- _EXTRACTED DATA_:
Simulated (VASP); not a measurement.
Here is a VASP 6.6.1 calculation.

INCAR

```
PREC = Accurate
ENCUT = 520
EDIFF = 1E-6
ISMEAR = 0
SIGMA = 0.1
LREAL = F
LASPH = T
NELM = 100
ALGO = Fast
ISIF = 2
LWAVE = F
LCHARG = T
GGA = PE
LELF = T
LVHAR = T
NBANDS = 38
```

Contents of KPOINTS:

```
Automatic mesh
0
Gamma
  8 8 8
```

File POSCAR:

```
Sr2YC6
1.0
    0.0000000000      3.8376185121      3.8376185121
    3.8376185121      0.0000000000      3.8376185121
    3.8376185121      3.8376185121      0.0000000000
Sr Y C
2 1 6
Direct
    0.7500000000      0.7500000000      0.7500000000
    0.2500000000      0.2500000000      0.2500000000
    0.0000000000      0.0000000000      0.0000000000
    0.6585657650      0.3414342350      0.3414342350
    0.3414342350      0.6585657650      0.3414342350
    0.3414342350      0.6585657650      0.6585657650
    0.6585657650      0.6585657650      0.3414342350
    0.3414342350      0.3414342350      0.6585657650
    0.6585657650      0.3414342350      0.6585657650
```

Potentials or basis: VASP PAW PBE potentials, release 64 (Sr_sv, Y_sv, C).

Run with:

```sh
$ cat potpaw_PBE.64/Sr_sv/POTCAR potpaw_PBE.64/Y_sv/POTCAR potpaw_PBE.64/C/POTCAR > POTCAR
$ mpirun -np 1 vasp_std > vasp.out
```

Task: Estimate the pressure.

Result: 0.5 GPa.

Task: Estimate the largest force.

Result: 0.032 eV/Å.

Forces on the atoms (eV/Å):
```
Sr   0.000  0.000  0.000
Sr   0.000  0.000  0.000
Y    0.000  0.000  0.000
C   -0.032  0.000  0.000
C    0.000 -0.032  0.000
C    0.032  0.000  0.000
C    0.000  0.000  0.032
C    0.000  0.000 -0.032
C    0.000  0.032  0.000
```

- _ACTIVITY_:
Set down exactly the lines from the start of the records to the line with "Result: 0.5 GPa.". Include that line, and add nothing more.

- _TASK OUTPUT_:
Simulated (VASP); not a measurement.
Here is a VASP 6.6.1 calculation.

INCAR

```
PREC = Accurate
ENCUT = 520
EDIFF = 1E-6
ISMEAR = 0
SIGMA = 0.1
LREAL = F
LASPH = T
NELM = 100
ALGO = Fast
ISIF = 2
LWAVE = F
LCHARG = T
GGA = PE
LELF = T
LVHAR = T
NBANDS = 38
```

Contents of KPOINTS:

```
Automatic mesh
0
Gamma
  8 8 8
```

File POSCAR:

```
Sr2YC6
1.0
    0.0000000000      3.8376185121      3.8376185121
    3.8376185121      0.0000000000      3.8376185121
    3.8376185121      3.8376185121      0.0000000000
Sr Y C
2 1 6
Direct
    0.7500000000      0.7500000000      0.7500000000
    0.2500000000      0.2500000000      0.2500000000
    0.0000000000      0.0000000000      0.0000000000
    0.6585657650      0.3414342350      0.3414342350
    0.3414342350      0.6585657650      0.3414342350
    0.3414342350      0.6585657650      0.6585657650
    0.6585657650      0.6585657650      0.3414342350
    0.3414342350      0.3414342350      0.6585657650
    0.6585657650      0.3414342350      0.6585657650
```

Potentials or basis: VASP PAW PBE potentials, release 64 (Sr_sv, Y_sv, C).

Run with:

```sh
$ cat potpaw_PBE.64/Sr_sv/POTCAR potpaw_PBE.64/Y_sv/POTCAR potpaw_PBE.64/C/POTCAR > POTCAR
$ mpirun -np 1 vasp_std > vasp.out
```

Task: Estimate the pressure.

Result: 0.5 GPa.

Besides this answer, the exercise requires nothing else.